· · · · · · ·
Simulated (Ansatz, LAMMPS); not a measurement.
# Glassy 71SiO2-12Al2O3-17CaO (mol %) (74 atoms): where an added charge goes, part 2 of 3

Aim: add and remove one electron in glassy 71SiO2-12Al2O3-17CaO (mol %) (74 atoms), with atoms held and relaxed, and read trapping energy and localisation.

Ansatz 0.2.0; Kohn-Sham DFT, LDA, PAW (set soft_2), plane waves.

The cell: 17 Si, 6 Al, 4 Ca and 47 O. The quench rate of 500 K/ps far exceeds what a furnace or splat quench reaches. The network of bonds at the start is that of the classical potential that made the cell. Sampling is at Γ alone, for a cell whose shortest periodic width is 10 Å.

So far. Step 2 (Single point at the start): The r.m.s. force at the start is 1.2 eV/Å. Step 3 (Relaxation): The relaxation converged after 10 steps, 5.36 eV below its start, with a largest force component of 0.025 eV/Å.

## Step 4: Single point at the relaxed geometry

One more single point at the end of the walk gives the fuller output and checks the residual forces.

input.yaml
· · · · · · ·

*ACTION ITEM:* Output the data exactly, from the first line through the line that holds "One more single", so that no later line appears.

*YOUR SOLUTION:*
Simulated (Ansatz, LAMMPS); not a measurement.
# Glassy 71SiO2-12Al2O3-17CaO (mol %) (74 atoms): where an added charge goes, part 2 of 3

Aim: add and remove one electron in glassy 71SiO2-12Al2O3-17CaO (mol %) (74 atoms), with atoms held and relaxed, and read trapping energy and localisation.

Ansatz 0.2.0; Kohn-Sham DFT, LDA, PAW (set soft_2), plane waves.

The cell: 17 Si, 6 Al, 4 Ca and 47 O. The quench rate of 500 K/ps far exceeds what a furnace or splat quench reaches. The network of bonds at the start is that of the classical potential that made the cell. Sampling is at Γ alone, for a cell whose shortest periodic width is 10 Å.

So far. Step 2 (Single point at the start): The r.m.s. force at the start is 1.2 eV/Å. Step 3 (Relaxation): The relaxation converged after 10 steps, 5.36 eV below its start, with a largest force component of 0.025 eV/Å.

## Step 4: Single point at the relaxed geometry

One more single point at the end of the walk gives the fuller output and checks the residual forces.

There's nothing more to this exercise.